Excerpted records:
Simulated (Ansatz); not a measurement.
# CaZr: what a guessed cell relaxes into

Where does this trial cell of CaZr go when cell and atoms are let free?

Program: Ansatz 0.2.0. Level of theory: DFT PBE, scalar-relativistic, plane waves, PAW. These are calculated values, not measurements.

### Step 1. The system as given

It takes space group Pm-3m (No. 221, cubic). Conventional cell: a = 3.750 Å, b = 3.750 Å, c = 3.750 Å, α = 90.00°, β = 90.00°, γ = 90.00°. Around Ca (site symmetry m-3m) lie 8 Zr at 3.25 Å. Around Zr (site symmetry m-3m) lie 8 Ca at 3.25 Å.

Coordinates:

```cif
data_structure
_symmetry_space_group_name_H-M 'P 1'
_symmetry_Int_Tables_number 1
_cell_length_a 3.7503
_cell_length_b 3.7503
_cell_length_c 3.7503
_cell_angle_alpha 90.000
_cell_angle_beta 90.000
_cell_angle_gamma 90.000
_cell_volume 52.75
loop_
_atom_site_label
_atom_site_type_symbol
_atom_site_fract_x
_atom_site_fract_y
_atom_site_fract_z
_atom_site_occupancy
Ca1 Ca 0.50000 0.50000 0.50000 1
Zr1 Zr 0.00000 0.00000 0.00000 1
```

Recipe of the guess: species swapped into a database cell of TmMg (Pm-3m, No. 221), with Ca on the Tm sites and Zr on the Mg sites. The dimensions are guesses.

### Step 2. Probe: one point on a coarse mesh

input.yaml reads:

Requirement:
Copy exactly the stretch of data above from the line with "### Step 1. The system as given" through the line with "### Step 2. Probe: one point on a coarse mesh", and omit all other lines.

Task response:
### Step 1. The system as given

It takes space group Pm-3m (No. 221, cubic). Conventional cell: a = 3.750 Å, b = 3.750 Å, c = 3.750 Å, α = 90.00°, β = 90.00°, γ = 90.00°. Around Ca (site symmetry m-3m) lie 8 Zr at 3.25 Å. Around Zr (site symmetry m-3m) lie 8 Ca at 3.25 Å.

Coordinates:

```cif
data_structure
_symmetry_space_group_name_H-M 'P 1'
_symmetry_Int_Tables_number 1
_cell_length_a 3.7503
_cell_length_b 3.7503
_cell_length_c 3.7503
_cell_angle_alpha 90.000
_cell_angle_beta 90.000
_cell_angle_gamma 90.000
_cell_volume 52.75
loop_
_atom_site_label
_atom_site_type_symbol
_atom_site_fract_x
_atom_site_fract_y
_atom_site_fract_z
_atom_site_occupancy
Ca1 Ca 0.50000 0.50000 0.50000 1
Zr1 Zr 0.00000 0.00000 0.00000 1
```

Recipe of the guess: species swapped into a database cell of TmMg (Pm-3m, No. 221), with Ca on the Tm sites and Zr on the Mg sites. The dimensions are guesses.

### Step 2. Probe: one point on a coarse mesh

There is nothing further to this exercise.